■ Source data:
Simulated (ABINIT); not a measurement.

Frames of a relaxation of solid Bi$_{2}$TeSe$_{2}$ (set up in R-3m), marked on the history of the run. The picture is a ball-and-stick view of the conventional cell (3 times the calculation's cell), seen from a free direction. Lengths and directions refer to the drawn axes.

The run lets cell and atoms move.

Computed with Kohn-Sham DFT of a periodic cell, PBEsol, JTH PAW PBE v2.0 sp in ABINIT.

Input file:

■ Action item:
Output the records above in full, with nothing altered.

■ Written reply:
Simulated (ABINIT); not a measurement.

Frames of a relaxation of solid Bi$_{2}$TeSe$_{2}$ (set up in R-3m), marked on the history of the run. The picture is a ball-and-stick view of the conventional cell (3 times the calculation's cell), seen from a free direction. Lengths and directions refer to the drawn axes.

The run lets cell and atoms move.

Computed with Kohn-Sham DFT of a periodic cell, PBEsol, JTH PAW PBE v2.0 sp in ABINIT.

Input file:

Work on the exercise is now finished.